## Work request
Return exactly the lines below, starting with the one that has "Case: hexagonal BN type (P6_3/mmc, No. 194)." and going on through the one that has "What happens along the run?".

## Data records
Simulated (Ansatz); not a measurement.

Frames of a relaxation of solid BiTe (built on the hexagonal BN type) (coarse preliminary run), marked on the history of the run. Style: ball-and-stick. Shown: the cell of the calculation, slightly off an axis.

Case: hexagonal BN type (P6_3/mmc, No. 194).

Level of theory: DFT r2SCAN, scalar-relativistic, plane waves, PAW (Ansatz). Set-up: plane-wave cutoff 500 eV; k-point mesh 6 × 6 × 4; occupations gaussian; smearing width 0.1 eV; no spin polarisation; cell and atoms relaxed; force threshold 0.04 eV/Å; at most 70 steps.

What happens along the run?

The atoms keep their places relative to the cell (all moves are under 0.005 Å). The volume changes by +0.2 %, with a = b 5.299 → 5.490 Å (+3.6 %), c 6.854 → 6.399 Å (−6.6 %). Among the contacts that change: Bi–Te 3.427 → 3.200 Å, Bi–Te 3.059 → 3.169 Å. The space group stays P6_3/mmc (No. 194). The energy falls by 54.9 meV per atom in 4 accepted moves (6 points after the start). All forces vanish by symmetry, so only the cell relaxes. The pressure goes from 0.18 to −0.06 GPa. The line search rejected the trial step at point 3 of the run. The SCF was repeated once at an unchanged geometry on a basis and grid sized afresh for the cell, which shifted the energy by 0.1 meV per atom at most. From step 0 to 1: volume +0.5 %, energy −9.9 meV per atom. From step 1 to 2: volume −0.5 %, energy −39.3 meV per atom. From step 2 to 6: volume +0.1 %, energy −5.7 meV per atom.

## Answer section
Case: hexagonal BN type (P6_3/mmc, No. 194).

Level of theory: DFT r2SCAN, scalar-relativistic, plane waves, PAW (Ansatz). Set-up: plane-wave cutoff 500 eV; k-point mesh 6 × 6 × 4; occupations gaussian; smearing width 0.1 eV; no spin polarisation; cell and atoms relaxed; force threshold 0.04 eV/Å; at most 70 steps.

What happens along the run?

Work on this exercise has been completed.